» Work order
Restate the entire listing word for word.

▬▬▬
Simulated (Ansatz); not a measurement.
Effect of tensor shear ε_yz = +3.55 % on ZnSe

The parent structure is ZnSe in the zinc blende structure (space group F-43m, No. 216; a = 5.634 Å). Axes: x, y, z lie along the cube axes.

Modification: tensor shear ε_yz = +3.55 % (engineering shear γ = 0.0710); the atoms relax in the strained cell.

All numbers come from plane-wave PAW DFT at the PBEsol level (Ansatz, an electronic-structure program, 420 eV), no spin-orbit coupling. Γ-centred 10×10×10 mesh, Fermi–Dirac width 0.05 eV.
▬▬▬

» Response box
Simulated (Ansatz); not a measurement.
Effect of tensor shear ε_yz = +3.55 % on ZnSe

The parent structure is ZnSe in the zinc blende structure (space group F-43m, No. 216; a = 5.634 Å). Axes: x, y, z lie along the cube axes.

Modification: tensor shear ε_yz = +3.55 % (engineering shear γ = 0.0710); the atoms relax in the strained cell.

All numbers come from plane-wave PAW DFT at the PBEsol level (Ansatz, an electronic-structure program, 420 eV), no spin-orbit coupling. Γ-centred 10×10×10 mesh, Fermi–Dirac width 0.05 eV.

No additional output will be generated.